Excerpted data START
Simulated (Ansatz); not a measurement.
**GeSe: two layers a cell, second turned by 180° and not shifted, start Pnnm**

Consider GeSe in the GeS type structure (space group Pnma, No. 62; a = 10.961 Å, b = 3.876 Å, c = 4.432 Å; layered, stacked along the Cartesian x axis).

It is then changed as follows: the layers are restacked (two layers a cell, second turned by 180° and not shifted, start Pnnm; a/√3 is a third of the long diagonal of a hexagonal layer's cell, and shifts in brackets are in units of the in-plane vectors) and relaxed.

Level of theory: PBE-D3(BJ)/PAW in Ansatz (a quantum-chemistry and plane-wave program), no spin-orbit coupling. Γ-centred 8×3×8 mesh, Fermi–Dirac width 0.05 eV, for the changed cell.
Excerpted data END

**Assignment**: Which lines above run from the one containing "Consider GeSe in" to the one containing "It is then changed"? Give them again exactly, both ends included.

**Task answer**:
Consider GeSe in the GeS type structure (space group Pnma, No. 62; a = 10.961 Å, b = 3.876 Å, c = 4.432 Å; layered, stacked along the Cartesian x axis).

It is then changed as follows: the layers are restacked (two layers a cell, second turned by 180° and not shifted, start Pnnm; a/√3 is a third of the long diagonal of a hexagonal layer's cell, and shifts in brackets are in units of the in-plane vectors) and relaxed.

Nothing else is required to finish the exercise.